> [Provided material]
============

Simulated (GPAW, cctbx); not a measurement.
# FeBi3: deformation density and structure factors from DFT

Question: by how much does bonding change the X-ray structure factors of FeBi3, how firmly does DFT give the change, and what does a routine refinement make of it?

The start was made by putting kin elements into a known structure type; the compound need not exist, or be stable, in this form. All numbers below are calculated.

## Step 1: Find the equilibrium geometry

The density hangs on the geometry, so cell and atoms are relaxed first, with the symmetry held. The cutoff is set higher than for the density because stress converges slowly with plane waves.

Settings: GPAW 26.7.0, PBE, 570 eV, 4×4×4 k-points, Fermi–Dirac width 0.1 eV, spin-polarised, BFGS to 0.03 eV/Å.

============

> [Work request] Having gone through the data above, repeat it exactly.

> [Task output]
Simulated (GPAW, cctbx); not a measurement.
# FeBi3: deformation density and structure factors from DFT

Question: by how much does bonding change the X-ray structure factors of FeBi3, how firmly does DFT give the change, and what does a routine refinement make of it?

The start was made by putting kin elements into a known structure type; the compound need not exist, or be stable, in this form. All numbers below are calculated.

## Step 1: Find the equilibrium geometry

The density hangs on the geometry, so cell and atoms are relaxed first, with the symmetry held. The cutoff is set higher than for the density because stress converges slowly with plane waves.

Settings: GPAW 26.7.0, PBE, 570 eV, 4×4×4 k-points, Fermi–Dirac width 0.1 eV, spin-polarised, BFGS to 0.03 eV/Å.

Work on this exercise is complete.